* **Given data**
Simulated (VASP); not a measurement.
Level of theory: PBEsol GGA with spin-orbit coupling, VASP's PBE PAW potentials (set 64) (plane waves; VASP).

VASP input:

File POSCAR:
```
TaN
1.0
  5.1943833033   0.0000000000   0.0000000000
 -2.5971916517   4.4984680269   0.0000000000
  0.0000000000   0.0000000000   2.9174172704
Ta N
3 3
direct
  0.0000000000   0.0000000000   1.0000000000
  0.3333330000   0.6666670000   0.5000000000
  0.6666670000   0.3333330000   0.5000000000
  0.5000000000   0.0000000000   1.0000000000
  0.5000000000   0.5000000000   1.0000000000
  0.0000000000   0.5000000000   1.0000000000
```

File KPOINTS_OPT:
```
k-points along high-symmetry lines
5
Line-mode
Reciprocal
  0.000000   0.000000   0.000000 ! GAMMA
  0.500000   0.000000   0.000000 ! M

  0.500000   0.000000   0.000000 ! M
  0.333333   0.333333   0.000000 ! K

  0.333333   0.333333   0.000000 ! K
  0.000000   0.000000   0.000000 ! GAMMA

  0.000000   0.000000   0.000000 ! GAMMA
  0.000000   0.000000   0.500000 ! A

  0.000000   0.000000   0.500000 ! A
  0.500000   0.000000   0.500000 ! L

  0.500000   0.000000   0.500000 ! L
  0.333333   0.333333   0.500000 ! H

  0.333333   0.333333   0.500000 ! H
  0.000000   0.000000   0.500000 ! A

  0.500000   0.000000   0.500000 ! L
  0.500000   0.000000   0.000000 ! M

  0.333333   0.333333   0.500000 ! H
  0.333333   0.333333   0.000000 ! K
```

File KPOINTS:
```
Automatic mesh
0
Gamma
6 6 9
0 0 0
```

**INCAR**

* **Assigned task**
Retype the records in full. Keep every line identical to the original.

* **Task response**
Simulated (VASP); not a measurement.
Level of theory: PBEsol GGA with spin-orbit coupling, VASP's PBE PAW potentials (set 64) (plane waves; VASP).

VASP input:

File POSCAR:
```
TaN
1.0
  5.1943833033   0.0000000000   0.0000000000
 -2.5971916517   4.4984680269   0.0000000000
  0.0000000000   0.0000000000   2.9174172704
Ta N
3 3
direct
  0.0000000000   0.0000000000   1.0000000000
  0.3333330000   0.6666670000   0.5000000000
  0.6666670000   0.3333330000   0.5000000000
  0.5000000000   0.0000000000   1.0000000000
  0.5000000000   0.5000000000   1.0000000000
  0.0000000000   0.5000000000   1.0000000000
```

File KPOINTS_OPT:
```
k-points along high-symmetry lines
5
Line-mode
Reciprocal
  0.000000   0.000000   0.000000 ! GAMMA
  0.500000   0.000000   0.000000 ! M

  0.500000   0.000000   0.000000 ! M
  0.333333   0.333333   0.000000 ! K

  0.333333   0.333333   0.000000 ! K
  0.000000   0.000000   0.000000 ! GAMMA

  0.000000   0.000000   0.000000 ! GAMMA
  0.000000   0.000000   0.500000 ! A

  0.000000   0.000000   0.500000 ! A
  0.500000   0.000000   0.500000 ! L

  0.500000   0.000000   0.500000 ! L
  0.333333   0.333333   0.500000 ! H

  0.333333   0.333333   0.500000 ! H
  0.000000   0.000000   0.500000 ! A

  0.500000   0.000000   0.500000 ! L
  0.500000   0.000000   0.000000 ! M

  0.333333   0.333333   0.500000 ! H
  0.333333   0.333333   0.000000 ! K
```

File KPOINTS:
```
Automatic mesh
0
Gamma
6 6 9
0 0 0
```

**INCAR**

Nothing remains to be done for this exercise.